ENTRIES SHOWN

■ ■ ■ ■ ■ ■ ■

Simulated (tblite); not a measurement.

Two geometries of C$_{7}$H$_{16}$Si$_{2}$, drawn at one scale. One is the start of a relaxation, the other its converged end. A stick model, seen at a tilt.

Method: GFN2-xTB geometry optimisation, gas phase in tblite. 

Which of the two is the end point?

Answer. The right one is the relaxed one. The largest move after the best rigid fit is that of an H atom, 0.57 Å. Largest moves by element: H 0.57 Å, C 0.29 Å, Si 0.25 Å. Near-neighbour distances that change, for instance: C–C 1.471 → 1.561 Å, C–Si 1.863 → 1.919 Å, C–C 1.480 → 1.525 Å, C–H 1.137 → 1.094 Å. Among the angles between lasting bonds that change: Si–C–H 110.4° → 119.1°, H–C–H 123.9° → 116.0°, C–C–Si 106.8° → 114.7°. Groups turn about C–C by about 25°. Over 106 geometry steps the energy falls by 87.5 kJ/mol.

■ ■ ■ ■ ■ ■ ■

Each record above should be returned exactly as written.

Simulated (tblite); not a measurement.

Two geometries of C$_{7}$H$_{16}$Si$_{2}$, drawn at one scale. One is the start of a relaxation, the other its converged end. A stick model, seen at a tilt.

Method: GFN2-xTB geometry optimisation, gas phase in tblite. 

Which of the two is the end point?

Answer. The right one is the relaxed one. The largest move after the best rigid fit is that of an H atom, 0.57 Å. Largest moves by element: H 0.57 Å, C 0.29 Å, Si 0.25 Å. Near-neighbour distances that change, for instance: C–C 1.471 → 1.561 Å, C–Si 1.863 → 1.919 Å, C–C 1.480 → 1.525 Å, C–H 1.137 → 1.094 Å. Among the angles between lasting bonds that change: Si–C–H 110.4° → 119.1°, H–C–H 123.9° → 116.0°, C–C–Si 106.8° → 114.7°. Groups turn about C–C by about 25°. Over 106 geometry steps the energy falls by 87.5 kJ/mol.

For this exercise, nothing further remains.